• **EXERCISE**: Copy word for word, please, the lines of the entries below running from the one containing "## Step 1: The structure" to the one containing "## Step 2: PBE, 6×6×1 mesh", both ends included.

========

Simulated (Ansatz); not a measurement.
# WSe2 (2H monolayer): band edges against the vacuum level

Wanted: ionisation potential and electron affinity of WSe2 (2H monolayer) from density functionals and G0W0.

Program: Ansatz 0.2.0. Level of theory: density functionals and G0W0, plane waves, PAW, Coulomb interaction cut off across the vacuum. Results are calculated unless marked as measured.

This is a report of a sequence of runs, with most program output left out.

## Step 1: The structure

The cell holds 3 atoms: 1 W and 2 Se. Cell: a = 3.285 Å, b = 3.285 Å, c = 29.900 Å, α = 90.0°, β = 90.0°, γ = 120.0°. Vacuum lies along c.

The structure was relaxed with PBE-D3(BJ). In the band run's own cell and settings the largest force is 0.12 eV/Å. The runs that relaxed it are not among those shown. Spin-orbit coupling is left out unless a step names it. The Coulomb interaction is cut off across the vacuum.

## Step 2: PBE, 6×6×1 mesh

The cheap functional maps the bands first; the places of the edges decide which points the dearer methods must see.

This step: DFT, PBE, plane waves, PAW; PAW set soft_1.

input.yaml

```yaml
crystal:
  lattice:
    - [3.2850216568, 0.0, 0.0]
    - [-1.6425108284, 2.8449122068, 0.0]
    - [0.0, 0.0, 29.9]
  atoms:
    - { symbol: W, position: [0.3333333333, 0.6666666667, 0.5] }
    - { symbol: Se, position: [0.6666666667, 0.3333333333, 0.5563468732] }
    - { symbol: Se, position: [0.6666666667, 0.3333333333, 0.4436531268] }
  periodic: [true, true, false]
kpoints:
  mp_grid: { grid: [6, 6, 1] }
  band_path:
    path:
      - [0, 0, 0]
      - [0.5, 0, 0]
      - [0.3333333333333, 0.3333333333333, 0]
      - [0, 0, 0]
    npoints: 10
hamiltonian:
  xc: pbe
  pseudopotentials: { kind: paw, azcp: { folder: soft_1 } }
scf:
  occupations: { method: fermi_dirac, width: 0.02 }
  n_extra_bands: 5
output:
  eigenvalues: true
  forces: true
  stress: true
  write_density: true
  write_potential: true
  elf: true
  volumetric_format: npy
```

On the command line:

========

• **ANSWER SECTION**:
## Step 1: The structure

The cell holds 3 atoms: 1 W and 2 Se. Cell: a = 3.285 Å, b = 3.285 Å, c = 29.900 Å, α = 90.0°, β = 90.0°, γ = 120.0°. Vacuum lies along c.

The structure was relaxed with PBE-D3(BJ). In the band run's own cell and settings the largest force is 0.12 eV/Å. The runs that relaxed it are not among those shown. Spin-orbit coupling is left out unless a step names it. The Coulomb interaction is cut off across the vacuum.

## Step 2: PBE, 6×6×1 mesh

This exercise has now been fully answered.